◆ ACTIVITY ◆
Going down the listing below, print exactly each line from the one with "It is then changed" up to and including the one with "The pressure goes", and skip the rest.

◆ LISTED ENTRIES ◆
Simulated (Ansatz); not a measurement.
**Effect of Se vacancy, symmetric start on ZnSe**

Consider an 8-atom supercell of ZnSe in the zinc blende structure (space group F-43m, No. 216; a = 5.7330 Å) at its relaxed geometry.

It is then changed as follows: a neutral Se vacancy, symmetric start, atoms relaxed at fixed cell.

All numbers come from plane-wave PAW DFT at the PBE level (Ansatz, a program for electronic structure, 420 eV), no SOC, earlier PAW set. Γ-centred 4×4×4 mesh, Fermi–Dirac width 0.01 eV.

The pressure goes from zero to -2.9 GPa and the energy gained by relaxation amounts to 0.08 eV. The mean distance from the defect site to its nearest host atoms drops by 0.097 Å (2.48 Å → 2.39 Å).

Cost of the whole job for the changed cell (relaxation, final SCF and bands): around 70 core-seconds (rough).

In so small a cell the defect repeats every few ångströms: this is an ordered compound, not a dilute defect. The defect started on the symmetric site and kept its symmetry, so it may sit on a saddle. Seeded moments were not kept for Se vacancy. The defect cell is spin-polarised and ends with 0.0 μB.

◆ TASK SOLUTION ◆
It is then changed as follows: a neutral Se vacancy, symmetric start, atoms relaxed at fixed cell.

All numbers come from plane-wave PAW DFT at the PBE level (Ansatz, a program for electronic structure, 420 eV), no SOC, earlier PAW set. Γ-centred 4×4×4 mesh, Fermi–Dirac width 0.01 eV.

The pressure goes from zero to -2.9 GPa and the energy gained by relaxation amounts to 0.08 eV. The mean distance from the defect site to its nearest host atoms drops by 0.097 Å (2.48 Å → 2.39 Å).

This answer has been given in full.